# WORK TASK
All of the records must be repeated exactly.

# SOURCE DATA
========
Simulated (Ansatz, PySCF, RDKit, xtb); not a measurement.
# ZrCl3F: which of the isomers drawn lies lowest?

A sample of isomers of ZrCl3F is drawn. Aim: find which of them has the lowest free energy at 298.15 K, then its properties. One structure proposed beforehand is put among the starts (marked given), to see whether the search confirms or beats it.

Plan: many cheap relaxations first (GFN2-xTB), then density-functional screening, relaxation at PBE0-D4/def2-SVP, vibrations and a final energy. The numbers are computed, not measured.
========

# TASK OUTPUT
Simulated (Ansatz, PySCF, RDKit, xtb); not a measurement.
# ZrCl3F: which of the isomers drawn lies lowest?

A sample of isomers of ZrCl3F is drawn. Aim: find which of them has the lowest free energy at 298.15 K, then its properties. One structure proposed beforehand is put among the starts (marked given), to see whether the search confirms or beats it.

Plan: many cheap relaxations first (GFN2-xTB), then density-functional screening, relaxation at PBE0-D4/def2-SVP, vibrations and a final energy. The numbers are computed, not measured.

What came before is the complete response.